_Dataset_
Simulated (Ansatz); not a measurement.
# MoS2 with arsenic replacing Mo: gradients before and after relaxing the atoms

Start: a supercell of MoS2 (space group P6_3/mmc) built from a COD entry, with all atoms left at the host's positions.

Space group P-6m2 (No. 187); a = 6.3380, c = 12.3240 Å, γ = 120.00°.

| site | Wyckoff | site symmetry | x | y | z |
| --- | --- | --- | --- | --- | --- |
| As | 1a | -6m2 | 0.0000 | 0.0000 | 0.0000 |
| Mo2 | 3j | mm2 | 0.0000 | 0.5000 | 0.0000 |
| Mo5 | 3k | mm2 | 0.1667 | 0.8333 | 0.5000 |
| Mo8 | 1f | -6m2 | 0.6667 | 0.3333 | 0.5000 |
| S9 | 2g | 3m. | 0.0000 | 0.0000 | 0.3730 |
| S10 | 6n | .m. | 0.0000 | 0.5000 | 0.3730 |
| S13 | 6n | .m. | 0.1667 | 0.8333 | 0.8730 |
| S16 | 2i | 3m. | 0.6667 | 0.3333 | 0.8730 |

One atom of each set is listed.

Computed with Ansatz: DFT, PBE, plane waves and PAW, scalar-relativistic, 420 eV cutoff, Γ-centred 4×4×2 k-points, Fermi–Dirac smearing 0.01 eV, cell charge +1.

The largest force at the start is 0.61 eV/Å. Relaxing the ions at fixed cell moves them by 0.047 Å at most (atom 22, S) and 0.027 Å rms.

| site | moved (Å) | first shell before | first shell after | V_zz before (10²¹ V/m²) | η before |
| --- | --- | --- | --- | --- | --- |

_Work task_
An exact copy of every record is needed, so retype them all.

_Answer box_
Simulated (Ansatz); not a measurement.
# MoS2 with arsenic replacing Mo: gradients before and after relaxing the atoms

Start: a supercell of MoS2 (space group P6_3/mmc) built from a COD entry, with all atoms left at the host's positions.

Space group P-6m2 (No. 187); a = 6.3380, c = 12.3240 Å, γ = 120.00°.

| site | Wyckoff | site symmetry | x | y | z |
| --- | --- | --- | --- | --- | --- |
| As | 1a | -6m2 | 0.0000 | 0.0000 | 0.0000 |
| Mo2 | 3j | mm2 | 0.0000 | 0.5000 | 0.0000 |
| Mo5 | 3k | mm2 | 0.1667 | 0.8333 | 0.5000 |
| Mo8 | 1f | -6m2 | 0.6667 | 0.3333 | 0.5000 |
| S9 | 2g | 3m. | 0.0000 | 0.0000 | 0.3730 |
| S10 | 6n | .m. | 0.0000 | 0.5000 | 0.3730 |
| S13 | 6n | .m. | 0.1667 | 0.8333 | 0.8730 |
| S16 | 2i | 3m. | 0.6667 | 0.3333 | 0.8730 |

One atom of each set is listed.

Computed with Ansatz: DFT, PBE, plane waves and PAW, scalar-relativistic, 420 eV cutoff, Γ-centred 4×4×2 k-points, Fermi–Dirac smearing 0.01 eV, cell charge +1.

The largest force at the start is 0.61 eV/Å. Relaxing the ions at fixed cell moves them by 0.047 Å at most (atom 22, S) and 0.027 Å rms.

| site | moved (Å) | first shell before | first shell after | V_zz before (10²¹ V/m²) | η before |
| --- | --- | --- | --- | --- | --- |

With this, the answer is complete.